Given data.
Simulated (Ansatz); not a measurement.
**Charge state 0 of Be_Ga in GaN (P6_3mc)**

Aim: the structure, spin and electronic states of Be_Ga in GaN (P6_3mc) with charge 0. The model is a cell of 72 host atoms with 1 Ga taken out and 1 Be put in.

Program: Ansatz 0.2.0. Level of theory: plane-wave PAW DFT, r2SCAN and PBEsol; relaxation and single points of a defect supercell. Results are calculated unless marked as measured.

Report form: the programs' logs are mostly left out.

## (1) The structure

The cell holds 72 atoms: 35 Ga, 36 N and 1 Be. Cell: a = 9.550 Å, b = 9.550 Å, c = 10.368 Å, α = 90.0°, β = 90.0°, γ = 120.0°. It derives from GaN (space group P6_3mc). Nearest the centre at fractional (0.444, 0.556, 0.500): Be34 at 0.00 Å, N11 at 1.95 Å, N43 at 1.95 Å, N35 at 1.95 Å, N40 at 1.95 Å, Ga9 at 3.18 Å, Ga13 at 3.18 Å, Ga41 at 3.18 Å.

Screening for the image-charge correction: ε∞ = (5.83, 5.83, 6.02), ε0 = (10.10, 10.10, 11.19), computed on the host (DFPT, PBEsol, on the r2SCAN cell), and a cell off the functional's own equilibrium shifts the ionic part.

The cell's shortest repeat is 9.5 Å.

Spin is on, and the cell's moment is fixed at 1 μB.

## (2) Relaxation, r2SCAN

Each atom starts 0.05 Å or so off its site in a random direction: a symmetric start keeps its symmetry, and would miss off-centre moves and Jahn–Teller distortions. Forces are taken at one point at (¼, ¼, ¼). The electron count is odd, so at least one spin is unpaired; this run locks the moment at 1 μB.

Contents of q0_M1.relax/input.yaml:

Work instruction.
Your response should be the lines above from the first to the one containing "## (1) The structure", inclusive, each given exactly.

Written response.
Simulated (Ansatz); not a measurement.
**Charge state 0 of Be_Ga in GaN (P6_3mc)**

Aim: the structure, spin and electronic states of Be_Ga in GaN (P6_3mc) with charge 0. The model is a cell of 72 host atoms with 1 Ga taken out and 1 Be put in.

Program: Ansatz 0.2.0. Level of theory: plane-wave PAW DFT, r2SCAN and PBEsol; relaxation and single points of a defect supercell. Results are calculated unless marked as measured.

Report form: the programs' logs are mostly left out.

## (1) The structure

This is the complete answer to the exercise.